Brief =
Make an exact transcription of the data below.

======== Source material ========

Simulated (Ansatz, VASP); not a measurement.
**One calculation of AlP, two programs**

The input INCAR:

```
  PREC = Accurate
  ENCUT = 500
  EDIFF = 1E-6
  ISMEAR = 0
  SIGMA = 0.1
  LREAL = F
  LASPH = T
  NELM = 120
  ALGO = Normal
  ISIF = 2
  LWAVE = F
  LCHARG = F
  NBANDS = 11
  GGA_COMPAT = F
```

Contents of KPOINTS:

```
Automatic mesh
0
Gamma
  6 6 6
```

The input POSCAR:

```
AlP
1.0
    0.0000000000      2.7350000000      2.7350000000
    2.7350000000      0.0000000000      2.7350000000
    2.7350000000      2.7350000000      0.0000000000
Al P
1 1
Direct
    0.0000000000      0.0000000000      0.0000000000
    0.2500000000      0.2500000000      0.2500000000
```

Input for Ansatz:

========

Written solution =
Simulated (Ansatz, VASP); not a measurement.
**One calculation of AlP, two programs**

The input INCAR:

```
  PREC = Accurate
  ENCUT = 500
  EDIFF = 1E-6
  ISMEAR = 0
  SIGMA = 0.1
  LREAL = F
  LASPH = T
  NELM = 120
  ALGO = Normal
  ISIF = 2
  LWAVE = F
  LCHARG = F
  NBANDS = 11
  GGA_COMPAT = F
```

Contents of KPOINTS:

```
Automatic mesh
0
Gamma
  6 6 6
```

The input POSCAR:

```
AlP
1.0
    0.0000000000      2.7350000000      2.7350000000
    2.7350000000      0.0000000000      2.7350000000
    2.7350000000      2.7350000000      0.0000000000
Al P
1 1
Direct
    0.0000000000      0.0000000000      0.0000000000
    0.2500000000      0.2500000000      0.2500000000
```

Input for Ansatz:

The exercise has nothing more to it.